> _Work instruction_:
Records appear below. Give all of them again, exactly.

:::

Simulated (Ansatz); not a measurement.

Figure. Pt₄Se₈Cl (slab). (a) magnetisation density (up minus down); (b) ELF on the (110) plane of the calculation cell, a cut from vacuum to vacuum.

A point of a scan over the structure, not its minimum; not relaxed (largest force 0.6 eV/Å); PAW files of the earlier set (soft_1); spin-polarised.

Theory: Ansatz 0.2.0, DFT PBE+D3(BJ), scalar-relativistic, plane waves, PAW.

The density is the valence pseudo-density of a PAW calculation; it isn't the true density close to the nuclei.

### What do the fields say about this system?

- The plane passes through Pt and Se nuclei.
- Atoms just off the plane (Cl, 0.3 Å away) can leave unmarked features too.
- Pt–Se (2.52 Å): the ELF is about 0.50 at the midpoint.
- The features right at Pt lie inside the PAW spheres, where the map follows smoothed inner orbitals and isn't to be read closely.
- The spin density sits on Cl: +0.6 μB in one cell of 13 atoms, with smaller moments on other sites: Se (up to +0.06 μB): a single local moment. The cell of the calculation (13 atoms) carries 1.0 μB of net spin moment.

:::

> _Answer box_:
Simulated (Ansatz); not a measurement.

Figure. Pt₄Se₈Cl (slab). (a) magnetisation density (up minus down); (b) ELF on the (110) plane of the calculation cell, a cut from vacuum to vacuum.

A point of a scan over the structure, not its minimum; not relaxed (largest force 0.6 eV/Å); PAW files of the earlier set (soft_1); spin-polarised.

Theory: Ansatz 0.2.0, DFT PBE+D3(BJ), scalar-relativistic, plane waves, PAW.

The density is the valence pseudo-density of a PAW calculation; it isn't the true density close to the nuclei.

### What do the fields say about this system?

- The plane passes through Pt and Se nuclei.
- Atoms just off the plane (Cl, 0.3 Å away) can leave unmarked features too.
- Pt–Se (2.52 Å): the ELF is about 0.50 at the midpoint.
- The features right at Pt lie inside the PAW spheres, where the map follows smoothed inner orbitals and isn't to be read closely.
- The spin density sits on Cl: +0.6 μB in one cell of 13 atoms, with smaller moments on other sites: Se (up to +0.06 μB): a single local moment. The cell of the calculation (13 atoms) carries 1.0 μB of net spin moment.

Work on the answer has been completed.